════

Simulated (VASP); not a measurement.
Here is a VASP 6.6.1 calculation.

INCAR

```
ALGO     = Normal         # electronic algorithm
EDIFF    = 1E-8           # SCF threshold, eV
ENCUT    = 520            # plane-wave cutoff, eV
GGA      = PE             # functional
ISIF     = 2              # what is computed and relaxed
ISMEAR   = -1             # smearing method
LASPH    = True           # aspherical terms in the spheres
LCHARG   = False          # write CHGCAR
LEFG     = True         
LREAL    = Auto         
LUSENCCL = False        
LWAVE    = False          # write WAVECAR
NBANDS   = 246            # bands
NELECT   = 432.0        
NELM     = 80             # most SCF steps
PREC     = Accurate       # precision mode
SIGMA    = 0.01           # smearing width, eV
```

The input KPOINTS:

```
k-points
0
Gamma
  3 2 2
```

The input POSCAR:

════

→ **Assignment**: Transcribe each line of the listing above precisely as it appears.

→ **Your solution**:
Simulated (VASP); not a measurement.
Here is a VASP 6.6.1 calculation.

INCAR

```
ALGO     = Normal         # electronic algorithm
EDIFF    = 1E-8           # SCF threshold, eV
ENCUT    = 520            # plane-wave cutoff, eV
GGA      = PE             # functional
ISIF     = 2              # what is computed and relaxed
ISMEAR   = -1             # smearing method
LASPH    = True           # aspherical terms in the spheres
LCHARG   = False          # write CHGCAR
LEFG     = True         
LREAL    = Auto         
LUSENCCL = False        
LWAVE    = False          # write WAVECAR
NBANDS   = 246            # bands
NELECT   = 432.0        
NELM     = 80             # most SCF steps
PREC     = Accurate       # precision mode
SIGMA    = 0.01           # smearing width, eV
```

The input KPOINTS:

```
k-points
0
Gamma
  3 2 2
```

The input POSCAR:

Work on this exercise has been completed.